#### DATA UNDER STUDY
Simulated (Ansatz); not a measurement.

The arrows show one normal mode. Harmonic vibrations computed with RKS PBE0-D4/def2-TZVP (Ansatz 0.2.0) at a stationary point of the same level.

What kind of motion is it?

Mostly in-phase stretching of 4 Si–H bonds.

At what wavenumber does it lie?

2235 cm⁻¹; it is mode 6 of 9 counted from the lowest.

#### REQUIREMENT
Every record above is to be copied out exactly.

#### WRITTEN SOLUTION
Simulated (Ansatz); not a measurement.

The arrows show one normal mode. Harmonic vibrations computed with RKS PBE0-D4/def2-TZVP (Ansatz 0.2.0) at a stationary point of the same level.

What kind of motion is it?

Mostly in-phase stretching of 4 Si–H bonds.

At what wavenumber does it lie?

2235 cm⁻¹; it is mode 6 of 9 counted from the lowest.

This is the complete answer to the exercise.